------ Data provided ------
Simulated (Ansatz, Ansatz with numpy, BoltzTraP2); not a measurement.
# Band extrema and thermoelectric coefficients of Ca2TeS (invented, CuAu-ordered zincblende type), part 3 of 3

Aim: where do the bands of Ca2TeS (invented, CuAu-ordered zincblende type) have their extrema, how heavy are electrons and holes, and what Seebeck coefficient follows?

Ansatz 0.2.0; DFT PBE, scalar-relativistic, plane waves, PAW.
------

Repeat the records above exactly, with nothing left out.

● **Answer area**:
Simulated (Ansatz, Ansatz with numpy, BoltzTraP2); not a measurement.
# Band extrema and thermoelectric coefficients of Ca2TeS (invented, CuAu-ordered zincblende type), part 3 of 3

Aim: where do the bands of Ca2TeS (invented, CuAu-ordered zincblende type) have their extrema, how heavy are electrons and holes, and what Seebeck coefficient follows?

Ansatz 0.2.0; DFT PBE, scalar-relativistic, plane waves, PAW.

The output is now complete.